§ ACTION ITEM
Quote each record exactly, please, leaving none out.

BEGIN EXTRACTED RECORDS
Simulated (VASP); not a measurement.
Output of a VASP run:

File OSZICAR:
END EXTRACTED RECORDS

§ WRITTEN REPLY
Simulated (VASP); not a measurement.
Output of a VASP run:

File OSZICAR:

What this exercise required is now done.